● ● ● ●

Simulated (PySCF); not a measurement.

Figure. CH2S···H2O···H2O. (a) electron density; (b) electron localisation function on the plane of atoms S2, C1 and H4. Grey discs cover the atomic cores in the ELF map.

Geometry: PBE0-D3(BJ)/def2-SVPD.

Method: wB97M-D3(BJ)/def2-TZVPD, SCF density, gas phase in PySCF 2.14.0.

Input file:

● ● ● ●

Copy each line of the material exactly as written.

→ WRITTEN ANSWER:
Simulated (PySCF); not a measurement.

Figure. CH2S···H2O···H2O. (a) electron density; (b) electron localisation function on the plane of atoms S2, C1 and H4. Grey discs cover the atomic cores in the ELF map.

Geometry: PBE0-D3(BJ)/def2-SVPD.

Method: wB97M-D3(BJ)/def2-TZVPD, SCF density, gas phase in PySCF 2.14.0.

Input file:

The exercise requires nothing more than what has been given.